[Work item]: Your task is to retype every entry exactly, omitting nothing.

┄┄┄┄┄┄┄┄┄┄┄┄┄┄┄┄┄┄┄┄

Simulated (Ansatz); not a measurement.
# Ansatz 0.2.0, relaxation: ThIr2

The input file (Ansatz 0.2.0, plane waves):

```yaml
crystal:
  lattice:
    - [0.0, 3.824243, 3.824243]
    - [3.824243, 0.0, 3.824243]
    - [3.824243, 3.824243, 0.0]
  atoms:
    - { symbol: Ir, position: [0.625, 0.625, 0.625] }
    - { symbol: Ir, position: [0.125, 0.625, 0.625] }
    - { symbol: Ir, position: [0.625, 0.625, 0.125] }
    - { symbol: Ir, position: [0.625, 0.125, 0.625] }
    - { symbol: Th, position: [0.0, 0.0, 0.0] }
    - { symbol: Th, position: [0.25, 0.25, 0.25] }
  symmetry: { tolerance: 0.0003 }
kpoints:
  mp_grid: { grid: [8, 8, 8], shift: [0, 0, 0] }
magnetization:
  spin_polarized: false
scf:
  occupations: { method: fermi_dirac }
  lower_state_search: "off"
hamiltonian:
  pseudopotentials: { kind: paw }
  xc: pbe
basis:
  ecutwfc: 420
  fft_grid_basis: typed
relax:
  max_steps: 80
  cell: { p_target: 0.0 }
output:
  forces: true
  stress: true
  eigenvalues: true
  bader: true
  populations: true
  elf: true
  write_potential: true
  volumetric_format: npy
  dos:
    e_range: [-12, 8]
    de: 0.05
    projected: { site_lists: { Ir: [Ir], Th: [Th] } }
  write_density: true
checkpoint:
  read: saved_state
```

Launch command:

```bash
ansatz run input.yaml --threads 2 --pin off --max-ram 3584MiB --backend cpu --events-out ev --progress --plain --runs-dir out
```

┄┄┄┄┄┄┄┄┄┄┄┄┄┄┄┄┄┄┄┄

[Answer area]:
Simulated (Ansatz); not a measurement.
# Ansatz 0.2.0, relaxation: ThIr2

The input file (Ansatz 0.2.0, plane waves):

```yaml
crystal:
  lattice:
    - [0.0, 3.824243, 3.824243]
    - [3.824243, 0.0, 3.824243]
    - [3.824243, 3.824243, 0.0]
  atoms:
    - { symbol: Ir, position: [0.625, 0.625, 0.625] }
    - { symbol: Ir, position: [0.125, 0.625, 0.625] }
    - { symbol: Ir, position: [0.625, 0.625, 0.125] }
    - { symbol: Ir, position: [0.625, 0.125, 0.625] }
    - { symbol: Th, position: [0.0, 0.0, 0.0] }
    - { symbol: Th, position: [0.25, 0.25, 0.25] }
  symmetry: { tolerance: 0.0003 }
kpoints:
  mp_grid: { grid: [8, 8, 8], shift: [0, 0, 0] }
magnetization:
  spin_polarized: false
scf:
  occupations: { method: fermi_dirac }
  lower_state_search: "off"
hamiltonian:
  pseudopotentials: { kind: paw }
  xc: pbe
basis:
  ecutwfc: 420
  fft_grid_basis: typed
relax:
  max_steps: 80
  cell: { p_target: 0.0 }
output:
  forces: true
  stress: true
  eigenvalues: true
  bader: true
  populations: true
  elf: true
  write_potential: true
  volumetric_format: npy
  dos:
    e_range: [-12, 8]
    de: 0.05
    projected: { site_lists: { Ir: [Ir], Th: [Th] } }
  write_density: true
checkpoint:
  read: saved_state
```

Launch command:

```bash
ansatz run input.yaml --threads 2 --pin off --max-ram 3584MiB --backend cpu --events-out ev --progress --plain --runs-dir out
```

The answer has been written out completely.